- _Supplied records_:
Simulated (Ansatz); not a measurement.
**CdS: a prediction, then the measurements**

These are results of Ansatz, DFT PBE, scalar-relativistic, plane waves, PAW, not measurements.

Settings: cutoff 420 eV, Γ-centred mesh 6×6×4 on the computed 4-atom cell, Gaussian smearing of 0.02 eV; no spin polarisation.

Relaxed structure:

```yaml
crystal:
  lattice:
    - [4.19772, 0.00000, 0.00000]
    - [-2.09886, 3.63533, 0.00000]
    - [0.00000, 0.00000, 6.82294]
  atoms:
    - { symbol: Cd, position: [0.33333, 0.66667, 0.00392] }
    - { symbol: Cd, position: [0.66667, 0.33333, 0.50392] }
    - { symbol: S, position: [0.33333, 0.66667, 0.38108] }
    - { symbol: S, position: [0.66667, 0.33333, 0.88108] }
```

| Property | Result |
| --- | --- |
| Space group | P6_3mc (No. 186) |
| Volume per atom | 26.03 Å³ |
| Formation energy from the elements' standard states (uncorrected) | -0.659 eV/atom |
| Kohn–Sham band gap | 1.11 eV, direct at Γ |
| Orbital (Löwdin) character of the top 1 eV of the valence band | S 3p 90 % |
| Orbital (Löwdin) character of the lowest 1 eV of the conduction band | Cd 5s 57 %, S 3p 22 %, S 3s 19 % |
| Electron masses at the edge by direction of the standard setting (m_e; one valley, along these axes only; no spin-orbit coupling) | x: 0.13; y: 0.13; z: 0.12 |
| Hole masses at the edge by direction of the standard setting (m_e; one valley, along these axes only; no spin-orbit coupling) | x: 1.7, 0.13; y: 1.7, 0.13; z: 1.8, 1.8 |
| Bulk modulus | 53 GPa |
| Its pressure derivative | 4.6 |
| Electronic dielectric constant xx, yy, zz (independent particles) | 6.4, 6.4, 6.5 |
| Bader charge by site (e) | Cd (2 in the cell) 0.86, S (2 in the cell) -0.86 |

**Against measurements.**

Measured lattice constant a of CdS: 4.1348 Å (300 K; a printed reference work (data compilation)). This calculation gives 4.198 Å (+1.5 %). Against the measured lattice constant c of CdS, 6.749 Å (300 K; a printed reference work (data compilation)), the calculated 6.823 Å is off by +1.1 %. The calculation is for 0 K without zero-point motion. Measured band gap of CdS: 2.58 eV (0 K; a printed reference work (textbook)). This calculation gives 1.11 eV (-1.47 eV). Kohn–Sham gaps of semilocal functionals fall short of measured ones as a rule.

- _Brief_:
Ending with the line containing "-0.659 eV/atom |", please print exactly the lines of the material above from its first line onward, and nothing else.

- _Answer box_:
Simulated (Ansatz); not a measurement.
**CdS: a prediction, then the measurements**

These are results of Ansatz, DFT PBE, scalar-relativistic, plane waves, PAW, not measurements.

Settings: cutoff 420 eV, Γ-centred mesh 6×6×4 on the computed 4-atom cell, Gaussian smearing of 0.02 eV; no spin polarisation.

Relaxed structure:

```yaml
crystal:
  lattice:
    - [4.19772, 0.00000, 0.00000]
    - [-2.09886, 3.63533, 0.00000]
    - [0.00000, 0.00000, 6.82294]
  atoms:
    - { symbol: Cd, position: [0.33333, 0.66667, 0.00392] }
    - { symbol: Cd, position: [0.66667, 0.33333, 0.50392] }
    - { symbol: S, position: [0.33333, 0.66667, 0.38108] }
    - { symbol: S, position: [0.66667, 0.33333, 0.88108] }
```

| Property | Result |
| --- | --- |
| Space group | P6_3mc (No. 186) |
| Volume per atom | 26.03 Å³ |
| Formation energy from the elements' standard states (uncorrected) | -0.659 eV/atom |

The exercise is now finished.